▸ WORK REQUEST: In the response, the entries must appear exactly as supplied.

Content starts
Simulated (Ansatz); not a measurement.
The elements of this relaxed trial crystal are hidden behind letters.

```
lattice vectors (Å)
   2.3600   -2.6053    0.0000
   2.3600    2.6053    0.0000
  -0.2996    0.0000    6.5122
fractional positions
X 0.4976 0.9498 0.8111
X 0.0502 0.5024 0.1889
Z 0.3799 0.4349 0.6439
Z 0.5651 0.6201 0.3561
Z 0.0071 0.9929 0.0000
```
Content ends

▸ RESPONSE BOX:
Simulated (Ansatz); not a measurement.
The elements of this relaxed trial crystal are hidden behind letters.

```
lattice vectors (Å)
   2.3600   -2.6053    0.0000
   2.3600    2.6053    0.0000
  -0.2996    0.0000    6.5122
fractional positions
X 0.4976 0.9498 0.8111
X 0.0502 0.5024 0.1889
Z 0.3799 0.4349 0.6439
Z 0.5651 0.6201 0.3561
Z 0.0071 0.9929 0.0000
```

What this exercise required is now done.